_Action item_: Could you write out the opening lines of the data, word for word, stopping after the line that contains "(2) Ansatz gave: PBE0-D4"?

_Material shown_:

● ● ● ● ●

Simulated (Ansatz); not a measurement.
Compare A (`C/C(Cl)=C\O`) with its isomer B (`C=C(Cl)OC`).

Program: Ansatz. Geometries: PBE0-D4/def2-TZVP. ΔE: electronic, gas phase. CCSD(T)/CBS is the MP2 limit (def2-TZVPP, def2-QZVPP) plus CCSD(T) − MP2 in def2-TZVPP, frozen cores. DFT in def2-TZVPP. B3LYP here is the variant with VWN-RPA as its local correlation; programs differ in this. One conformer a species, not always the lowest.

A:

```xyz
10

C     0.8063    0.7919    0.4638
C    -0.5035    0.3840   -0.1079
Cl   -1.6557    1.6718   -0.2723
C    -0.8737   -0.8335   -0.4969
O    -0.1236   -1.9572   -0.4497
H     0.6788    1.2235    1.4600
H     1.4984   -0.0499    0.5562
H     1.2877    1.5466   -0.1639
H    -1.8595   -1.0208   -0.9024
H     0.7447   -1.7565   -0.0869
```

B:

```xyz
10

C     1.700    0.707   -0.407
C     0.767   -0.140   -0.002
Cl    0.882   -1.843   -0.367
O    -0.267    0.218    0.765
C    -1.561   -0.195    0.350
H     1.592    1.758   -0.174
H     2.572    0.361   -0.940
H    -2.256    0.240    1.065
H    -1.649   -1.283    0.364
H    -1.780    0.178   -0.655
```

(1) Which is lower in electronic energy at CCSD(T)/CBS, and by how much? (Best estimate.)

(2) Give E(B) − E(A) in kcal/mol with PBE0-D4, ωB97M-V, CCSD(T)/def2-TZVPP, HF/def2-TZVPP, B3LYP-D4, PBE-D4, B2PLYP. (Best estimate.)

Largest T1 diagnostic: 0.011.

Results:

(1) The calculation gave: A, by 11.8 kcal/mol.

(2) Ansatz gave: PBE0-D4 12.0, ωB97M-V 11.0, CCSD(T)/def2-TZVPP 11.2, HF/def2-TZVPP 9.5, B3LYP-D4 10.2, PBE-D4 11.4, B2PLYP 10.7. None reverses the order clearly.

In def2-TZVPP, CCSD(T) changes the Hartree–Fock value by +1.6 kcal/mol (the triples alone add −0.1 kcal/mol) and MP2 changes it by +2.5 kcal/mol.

● ● ● ● ●

_Result_:
Simulated (Ansatz); not a measurement.
Compare A (`C/C(Cl)=C\O`) with its isomer B (`C=C(Cl)OC`).

Program: Ansatz. Geometries: PBE0-D4/def2-TZVP. ΔE: electronic, gas phase. CCSD(T)/CBS is the MP2 limit (def2-TZVPP, def2-QZVPP) plus CCSD(T) − MP2 in def2-TZVPP, frozen cores. DFT in def2-TZVPP. B3LYP here is the variant with VWN-RPA as its local correlation; programs differ in this. One conformer a species, not always the lowest.

A:

```xyz
10

C     0.8063    0.7919    0.4638
C    -0.5035    0.3840   -0.1079
Cl   -1.6557    1.6718   -0.2723
C    -0.8737   -0.8335   -0.4969
O    -0.1236   -1.9572   -0.4497
H     0.6788    1.2235    1.4600
H     1.4984   -0.0499    0.5562
H     1.2877    1.5466   -0.1639
H    -1.8595   -1.0208   -0.9024
H     0.7447   -1.7565   -0.0869
```

B:

```xyz
10

C     1.700    0.707   -0.407
C     0.767   -0.140   -0.002
Cl    0.882   -1.843   -0.367
O    -0.267    0.218    0.765
C    -1.561   -0.195    0.350
H     1.592    1.758   -0.174
H     2.572    0.361   -0.940
H    -2.256    0.240    1.065
H    -1.649   -1.283    0.364
H    -1.780    0.178   -0.655
```

(1) Which is lower in electronic energy at CCSD(T)/CBS, and by how much? (Best estimate.)

(2) Give E(B) − E(A) in kcal/mol with PBE0-D4, ωB97M-V, CCSD(T)/def2-TZVPP, HF/def2-TZVPP, B3LYP-D4, PBE-D4, B2PLYP. (Best estimate.)

Largest T1 diagnostic: 0.011.

Results:

(1) The calculation gave: A, by 11.8 kcal/mol.

(2) Ansatz gave: PBE0-D4 12.0, ωB97M-V 11.0, CCSD(T)/def2-TZVPP 11.2, HF/def2-TZVPP 9.5, B3LYP-D4 10.2, PBE-D4 11.4, B2PLYP 10.7. None reverses the order clearly.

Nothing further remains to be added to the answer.